━━ Dataset extract ━━
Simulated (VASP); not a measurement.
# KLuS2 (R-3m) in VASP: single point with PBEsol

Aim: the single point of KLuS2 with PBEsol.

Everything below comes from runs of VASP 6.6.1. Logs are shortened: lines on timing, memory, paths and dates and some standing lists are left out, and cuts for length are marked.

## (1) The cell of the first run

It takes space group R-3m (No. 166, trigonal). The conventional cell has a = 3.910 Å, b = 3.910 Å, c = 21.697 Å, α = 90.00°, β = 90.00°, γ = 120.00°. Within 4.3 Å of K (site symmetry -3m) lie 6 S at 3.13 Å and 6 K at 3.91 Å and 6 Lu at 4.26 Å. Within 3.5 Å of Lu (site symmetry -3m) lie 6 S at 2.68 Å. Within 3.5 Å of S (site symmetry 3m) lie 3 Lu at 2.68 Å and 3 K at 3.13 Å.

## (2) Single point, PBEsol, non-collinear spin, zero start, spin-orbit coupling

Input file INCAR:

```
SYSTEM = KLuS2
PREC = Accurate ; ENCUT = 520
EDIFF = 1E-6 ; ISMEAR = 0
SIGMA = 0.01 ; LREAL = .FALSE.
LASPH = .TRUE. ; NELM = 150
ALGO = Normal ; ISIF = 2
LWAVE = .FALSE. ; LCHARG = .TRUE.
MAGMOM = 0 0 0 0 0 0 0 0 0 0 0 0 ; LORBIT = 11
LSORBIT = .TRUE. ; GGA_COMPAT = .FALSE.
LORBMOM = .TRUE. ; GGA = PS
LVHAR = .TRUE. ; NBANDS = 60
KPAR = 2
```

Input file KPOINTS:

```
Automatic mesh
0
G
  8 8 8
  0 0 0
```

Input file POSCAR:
━━━

▶ [Work task] In the answer, give the lines from the first line of the data through the line with "It takes space", exactly as they appear and with no additions.

▶ [Exercise answer]
Simulated (VASP); not a measurement.
# KLuS2 (R-3m) in VASP: single point with PBEsol

Aim: the single point of KLuS2 with PBEsol.

Everything below comes from runs of VASP 6.6.1. Logs are shortened: lines on timing, memory, paths and dates and some standing lists are left out, and cuts for length are marked.

## (1) The cell of the first run

It takes space group R-3m (No. 166, trigonal). The conventional cell has a = 3.910 Å, b = 3.910 Å, c = 21.697 Å, α = 90.00°, β = 90.00°, γ = 120.00°. Within 4.3 Å of K (site symmetry -3m) lie 6 S at 3.13 Å and 6 K at 3.91 Å and 6 Lu at 4.26 Å. Within 3.5 Å of Lu (site symmetry -3m) lie 6 S at 2.68 Å. Within 3.5 Å of S (site symmetry 3m) lie 3 Lu at 2.68 Å and 3 K at 3.13 Å.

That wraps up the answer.